## WORK INSTRUCTION
Print the first line of the material below and each line after it, exactly as written, ending with the line that contains "0.118 | -0.0186 |".

==== DATA PROVIDED ====

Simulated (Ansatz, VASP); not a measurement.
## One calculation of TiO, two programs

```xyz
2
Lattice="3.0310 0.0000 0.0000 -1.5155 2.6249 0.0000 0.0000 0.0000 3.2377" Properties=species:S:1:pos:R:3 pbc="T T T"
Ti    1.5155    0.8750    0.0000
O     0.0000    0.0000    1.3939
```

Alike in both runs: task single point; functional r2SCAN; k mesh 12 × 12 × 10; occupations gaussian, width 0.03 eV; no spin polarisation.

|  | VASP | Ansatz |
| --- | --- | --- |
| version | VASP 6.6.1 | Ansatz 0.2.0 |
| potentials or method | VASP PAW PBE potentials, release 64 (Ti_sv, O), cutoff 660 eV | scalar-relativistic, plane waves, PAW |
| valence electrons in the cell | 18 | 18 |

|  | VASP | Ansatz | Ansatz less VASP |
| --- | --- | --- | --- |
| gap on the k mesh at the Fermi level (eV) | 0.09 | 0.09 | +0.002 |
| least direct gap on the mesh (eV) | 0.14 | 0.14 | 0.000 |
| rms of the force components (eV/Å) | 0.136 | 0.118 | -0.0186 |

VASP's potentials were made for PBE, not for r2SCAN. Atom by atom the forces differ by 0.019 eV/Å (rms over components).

====

## EXERCISE RESPONSE
Simulated (Ansatz, VASP); not a measurement.
## One calculation of TiO, two programs

```xyz
2
Lattice="3.0310 0.0000 0.0000 -1.5155 2.6249 0.0000 0.0000 0.0000 3.2377" Properties=species:S:1:pos:R:3 pbc="T T T"
Ti    1.5155    0.8750    0.0000
O     0.0000    0.0000    1.3939
```

Alike in both runs: task single point; functional r2SCAN; k mesh 12 × 12 × 10; occupations gaussian, width 0.03 eV; no spin polarisation.

|  | VASP | Ansatz |
| --- | --- | --- |
| version | VASP 6.6.1 | Ansatz 0.2.0 |
| potentials or method | VASP PAW PBE potentials, release 64 (Ti_sv, O), cutoff 660 eV | scalar-relativistic, plane waves, PAW |
| valence electrons in the cell | 18 | 18 |

|  | VASP | Ansatz | Ansatz less VASP |
| --- | --- | --- | --- |
| gap on the k mesh at the Fermi level (eV) | 0.09 | 0.09 | +0.002 |
| least direct gap on the mesh (eV) | 0.14 | 0.14 | 0.000 |
| rms of the force components (eV/Å) | 0.136 | 0.118 | -0.0186 |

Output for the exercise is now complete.